══════════════════════════════

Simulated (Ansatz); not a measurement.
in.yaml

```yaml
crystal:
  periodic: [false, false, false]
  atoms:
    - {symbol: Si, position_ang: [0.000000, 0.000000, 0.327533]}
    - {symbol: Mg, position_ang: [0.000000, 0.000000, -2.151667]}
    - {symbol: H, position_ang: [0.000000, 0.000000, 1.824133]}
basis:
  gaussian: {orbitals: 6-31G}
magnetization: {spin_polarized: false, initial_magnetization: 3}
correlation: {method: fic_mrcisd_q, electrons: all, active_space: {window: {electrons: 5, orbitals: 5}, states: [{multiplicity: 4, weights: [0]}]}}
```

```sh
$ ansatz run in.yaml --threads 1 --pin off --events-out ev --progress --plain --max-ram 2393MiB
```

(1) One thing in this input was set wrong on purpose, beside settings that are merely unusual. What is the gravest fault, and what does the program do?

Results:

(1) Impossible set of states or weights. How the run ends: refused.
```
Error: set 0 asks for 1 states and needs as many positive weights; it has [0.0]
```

══════════════════════════════

__REQUIREMENT__: From the data above, extract every line in its exact form.

__EXERCISE ANSWER__:
Simulated (Ansatz); not a measurement.
in.yaml

```yaml
crystal:
  periodic: [false, false, false]
  atoms:
    - {symbol: Si, position_ang: [0.000000, 0.000000, 0.327533]}
    - {symbol: Mg, position_ang: [0.000000, 0.000000, -2.151667]}
    - {symbol: H, position_ang: [0.000000, 0.000000, 1.824133]}
basis:
  gaussian: {orbitals: 6-31G}
magnetization: {spin_polarized: false, initial_magnetization: 3}
correlation: {method: fic_mrcisd_q, electrons: all, active_space: {window: {electrons: 5, orbitals: 5}, states: [{multiplicity: 4, weights: [0]}]}}
```

```sh
$ ansatz run in.yaml --threads 1 --pin off --events-out ev --progress --plain --max-ram 2393MiB
```

(1) One thing in this input was set wrong on purpose, beside settings that are merely unusual. What is the gravest fault, and what does the program do?

Results:

(1) Impossible set of states or weights. How the run ends: refused.
```
Error: set 0 asks for 1 states and needs as many positive weights; it has [0.0]
```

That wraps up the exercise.